[[ Data excerpts, beginning ]]

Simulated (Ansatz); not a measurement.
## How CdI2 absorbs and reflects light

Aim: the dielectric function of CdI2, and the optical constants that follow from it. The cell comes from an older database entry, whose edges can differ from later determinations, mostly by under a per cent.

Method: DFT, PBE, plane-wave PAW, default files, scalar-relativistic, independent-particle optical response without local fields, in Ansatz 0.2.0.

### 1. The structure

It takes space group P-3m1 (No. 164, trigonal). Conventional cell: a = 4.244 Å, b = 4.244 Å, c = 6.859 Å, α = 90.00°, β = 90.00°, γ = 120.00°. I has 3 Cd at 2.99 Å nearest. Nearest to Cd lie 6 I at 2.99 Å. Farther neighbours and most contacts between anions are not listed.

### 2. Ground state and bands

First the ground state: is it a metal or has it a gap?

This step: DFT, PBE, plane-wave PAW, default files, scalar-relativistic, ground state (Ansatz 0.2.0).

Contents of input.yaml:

[[ Data excerpts, end ]]

(Action item):
Starting with the first line of the entries, transcribe every line up to and including the one with "Aim: the dielectric".

(Your response):
Simulated (Ansatz); not a measurement.
## How CdI2 absorbs and reflects light

Aim: the dielectric function of CdI2, and the optical constants that follow from it. The cell comes from an older database entry, whose edges can differ from later determinations, mostly by under a per cent.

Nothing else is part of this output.